# Work instruction
All that should be output is the block of lines below from the line with "What the run" to the line with "This input holds", both included, exactly as written.

(Dataset Opens)

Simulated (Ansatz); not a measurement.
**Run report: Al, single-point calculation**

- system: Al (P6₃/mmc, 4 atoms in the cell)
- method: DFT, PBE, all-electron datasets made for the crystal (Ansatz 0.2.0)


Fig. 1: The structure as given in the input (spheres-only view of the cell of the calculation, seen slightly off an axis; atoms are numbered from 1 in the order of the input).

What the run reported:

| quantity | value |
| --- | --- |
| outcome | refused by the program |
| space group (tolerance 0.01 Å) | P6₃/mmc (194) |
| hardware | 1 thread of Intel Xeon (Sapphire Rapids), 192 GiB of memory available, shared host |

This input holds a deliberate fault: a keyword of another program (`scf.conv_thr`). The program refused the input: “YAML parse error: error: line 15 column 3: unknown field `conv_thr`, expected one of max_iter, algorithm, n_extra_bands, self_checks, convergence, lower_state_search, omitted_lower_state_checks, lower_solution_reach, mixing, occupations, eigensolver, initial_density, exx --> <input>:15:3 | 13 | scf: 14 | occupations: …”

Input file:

(Dataset Closes)

# Your response
What the run reported:

| quantity | value |
| --- | --- |
| outcome | refused by the program |
| space group (tolerance 0.01 Å) | P6₃/mmc (194) |
| hardware | 1 thread of Intel Xeon (Sapphire Rapids), 192 GiB of memory available, shared host |

This input holds a deliberate fault: a keyword of another program (`scf.conv_thr`). The program refused the input: “YAML parse error: error: line 15 column 3: unknown field `conv_thr`, expected one of max_iter, algorithm, n_extra_bands, self_checks, convergence, lower_state_search, omitted_lower_state_checks, lower_solution_reach, mixing, occupations, eigensolver, initial_density, exx --> <input>:15:3 | 13 | scf: 14 | occupations: …”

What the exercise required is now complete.